Information given:
—————
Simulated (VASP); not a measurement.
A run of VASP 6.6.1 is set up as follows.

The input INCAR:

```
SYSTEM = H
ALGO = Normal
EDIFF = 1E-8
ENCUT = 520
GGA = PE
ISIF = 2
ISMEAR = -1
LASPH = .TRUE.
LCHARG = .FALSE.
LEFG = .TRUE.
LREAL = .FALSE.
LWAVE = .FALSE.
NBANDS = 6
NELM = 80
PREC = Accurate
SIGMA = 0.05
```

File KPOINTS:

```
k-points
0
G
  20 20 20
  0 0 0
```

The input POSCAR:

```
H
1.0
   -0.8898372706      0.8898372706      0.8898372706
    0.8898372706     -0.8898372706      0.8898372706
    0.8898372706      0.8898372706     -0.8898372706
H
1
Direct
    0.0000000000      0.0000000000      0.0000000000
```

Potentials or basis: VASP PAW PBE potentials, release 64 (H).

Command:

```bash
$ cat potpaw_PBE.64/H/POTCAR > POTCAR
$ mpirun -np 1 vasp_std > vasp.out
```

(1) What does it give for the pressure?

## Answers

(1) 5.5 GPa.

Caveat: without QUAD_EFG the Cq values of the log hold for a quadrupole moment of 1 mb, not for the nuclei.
—————

Activity: Return a word-for-word copy of the lines from the beginning of the listing to the line holding "(1) 5.5 GPa.", both kept.

Exercise response:
Simulated (VASP); not a measurement.
A run of VASP 6.6.1 is set up as follows.

The input INCAR:

```
SYSTEM = H
ALGO = Normal
EDIFF = 1E-8
ENCUT = 520
GGA = PE
ISIF = 2
ISMEAR = -1
LASPH = .TRUE.
LCHARG = .FALSE.
LEFG = .TRUE.
LREAL = .FALSE.
LWAVE = .FALSE.
NBANDS = 6
NELM = 80
PREC = Accurate
SIGMA = 0.05
```

File KPOINTS:

```
k-points
0
G
  20 20 20
  0 0 0
```

The input POSCAR:

```
H
1.0
   -0.8898372706      0.8898372706      0.8898372706
    0.8898372706     -0.8898372706      0.8898372706
    0.8898372706      0.8898372706     -0.8898372706
H
1
Direct
    0.0000000000      0.0000000000      0.0000000000
```

Potentials or basis: VASP PAW PBE potentials, release 64 (H).

Command:

```bash
$ cat potpaw_PBE.64/H/POTCAR > POTCAR
$ mpirun -np 1 vasp_std > vasp.out
```

(1) What does it give for the pressure?

## Answers

(1) 5.5 GPa.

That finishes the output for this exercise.